WORK ITEM:
The records that follow should be copied in full, exactly as they read.

DATA EXTRACT:
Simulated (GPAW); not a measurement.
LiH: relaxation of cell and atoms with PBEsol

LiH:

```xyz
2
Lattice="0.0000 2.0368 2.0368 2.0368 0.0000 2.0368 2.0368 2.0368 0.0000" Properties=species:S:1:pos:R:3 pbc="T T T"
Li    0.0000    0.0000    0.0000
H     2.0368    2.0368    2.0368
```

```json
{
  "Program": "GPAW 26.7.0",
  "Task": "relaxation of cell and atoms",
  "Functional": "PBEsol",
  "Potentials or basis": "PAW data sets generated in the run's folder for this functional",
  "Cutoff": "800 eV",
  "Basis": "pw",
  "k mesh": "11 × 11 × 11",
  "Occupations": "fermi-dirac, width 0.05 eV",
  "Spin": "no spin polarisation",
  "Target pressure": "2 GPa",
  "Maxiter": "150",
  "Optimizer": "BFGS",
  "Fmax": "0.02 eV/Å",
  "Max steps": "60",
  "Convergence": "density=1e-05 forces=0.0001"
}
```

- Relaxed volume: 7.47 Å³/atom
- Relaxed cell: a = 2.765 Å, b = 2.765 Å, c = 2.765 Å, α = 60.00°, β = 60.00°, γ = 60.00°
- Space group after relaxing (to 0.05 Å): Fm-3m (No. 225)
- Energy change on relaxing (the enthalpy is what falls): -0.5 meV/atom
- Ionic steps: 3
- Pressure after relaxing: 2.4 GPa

TASK ANSWER:
Simulated (GPAW); not a measurement.
LiH: relaxation of cell and atoms with PBEsol

LiH:

```xyz
2
Lattice="0.0000 2.0368 2.0368 2.0368 0.0000 2.0368 2.0368 2.0368 0.0000" Properties=species:S:1:pos:R:3 pbc="T T T"
Li    0.0000    0.0000    0.0000
H     2.0368    2.0368    2.0368
```

```json
{
  "Program": "GPAW 26.7.0",
  "Task": "relaxation of cell and atoms",
  "Functional": "PBEsol",
  "Potentials or basis": "PAW data sets generated in the run's folder for this functional",
  "Cutoff": "800 eV",
  "Basis": "pw",
  "k mesh": "11 × 11 × 11",
  "Occupations": "fermi-dirac, width 0.05 eV",
  "Spin": "no spin polarisation",
  "Target pressure": "2 GPa",
  "Maxiter": "150",
  "Optimizer": "BFGS",
  "Fmax": "0.02 eV/Å",
  "Max steps": "60",
  "Convergence": "density=1e-05 forces=0.0001"
}
```

- Relaxed volume: 7.47 Å³/atom
- Relaxed cell: a = 2.765 Å, b = 2.765 Å, c = 2.765 Å, α = 60.00°, β = 60.00°, γ = 60.00°
- Space group after relaxing (to 0.05 Å): Fm-3m (No. 225)
- Energy change on relaxing (the enthalpy is what falls): -0.5 meV/atom
- Ionic steps: 3
- Pressure after relaxing: 2.4 GPa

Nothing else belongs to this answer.